Nothing but the lines from the one containing "### KPOINTS" through the one containing "Output of the", both included, should be given again, each exactly as written below.

----- Material provided

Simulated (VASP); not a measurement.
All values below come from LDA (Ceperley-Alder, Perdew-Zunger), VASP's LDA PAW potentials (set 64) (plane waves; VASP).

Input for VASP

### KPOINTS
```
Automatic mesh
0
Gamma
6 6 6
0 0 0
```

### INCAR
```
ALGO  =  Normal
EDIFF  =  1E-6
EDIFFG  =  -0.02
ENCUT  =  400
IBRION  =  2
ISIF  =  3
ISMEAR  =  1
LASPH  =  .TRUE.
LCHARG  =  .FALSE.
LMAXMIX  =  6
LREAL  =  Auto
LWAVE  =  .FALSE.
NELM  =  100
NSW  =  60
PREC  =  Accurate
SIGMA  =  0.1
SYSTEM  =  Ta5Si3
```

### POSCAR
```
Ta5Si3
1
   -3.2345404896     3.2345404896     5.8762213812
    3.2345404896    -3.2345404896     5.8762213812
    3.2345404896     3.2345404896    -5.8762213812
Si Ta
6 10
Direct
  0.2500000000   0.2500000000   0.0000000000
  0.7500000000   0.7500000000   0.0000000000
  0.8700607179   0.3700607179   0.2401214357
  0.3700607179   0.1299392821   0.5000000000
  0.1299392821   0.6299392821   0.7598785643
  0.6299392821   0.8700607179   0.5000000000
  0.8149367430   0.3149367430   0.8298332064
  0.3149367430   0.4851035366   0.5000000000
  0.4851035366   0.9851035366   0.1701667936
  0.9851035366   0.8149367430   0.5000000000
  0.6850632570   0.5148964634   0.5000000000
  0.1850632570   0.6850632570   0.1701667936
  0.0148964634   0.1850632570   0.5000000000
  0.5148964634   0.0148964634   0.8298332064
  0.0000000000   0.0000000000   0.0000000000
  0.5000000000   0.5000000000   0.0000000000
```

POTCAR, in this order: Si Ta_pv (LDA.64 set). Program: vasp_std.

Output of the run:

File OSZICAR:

----------

Written solution:
### KPOINTS
```
Automatic mesh
0
Gamma
6 6 6
0 0 0
```

### INCAR
```
ALGO  =  Normal
EDIFF  =  1E-6
EDIFFG  =  -0.02
ENCUT  =  400
IBRION  =  2
ISIF  =  3
ISMEAR  =  1
LASPH  =  .TRUE.
LCHARG  =  .FALSE.
LMAXMIX  =  6
LREAL  =  Auto
LWAVE  =  .FALSE.
NELM  =  100
NSW  =  60
PREC  =  Accurate
SIGMA  =  0.1
SYSTEM  =  Ta5Si3
```

### POSCAR
```
Ta5Si3
1
   -3.2345404896     3.2345404896     5.8762213812
    3.2345404896    -3.2345404896     5.8762213812
    3.2345404896     3.2345404896    -5.8762213812
Si Ta
6 10
Direct
  0.2500000000   0.2500000000   0.0000000000
  0.7500000000   0.7500000000   0.0000000000
  0.8700607179   0.3700607179   0.2401214357
  0.3700607179   0.1299392821   0.5000000000
  0.1299392821   0.6299392821   0.7598785643
  0.6299392821   0.8700607179   0.5000000000
  0.8149367430   0.3149367430   0.8298332064
  0.3149367430   0.4851035366   0.5000000000
  0.4851035366   0.9851035366   0.1701667936
  0.9851035366   0.8149367430   0.5000000000
  0.6850632570   0.5148964634   0.5000000000
  0.1850632570   0.6850632570   0.1701667936
  0.0148964634   0.1850632570   0.5000000000
  0.5148964634   0.0148964634   0.8298332064
  0.0000000000   0.0000000000   0.0000000000
  0.5000000000   0.5000000000   0.0000000000
```

POTCAR, in this order: Si Ta_pv (LDA.64 set). Program: vasp_std.

Output of the run:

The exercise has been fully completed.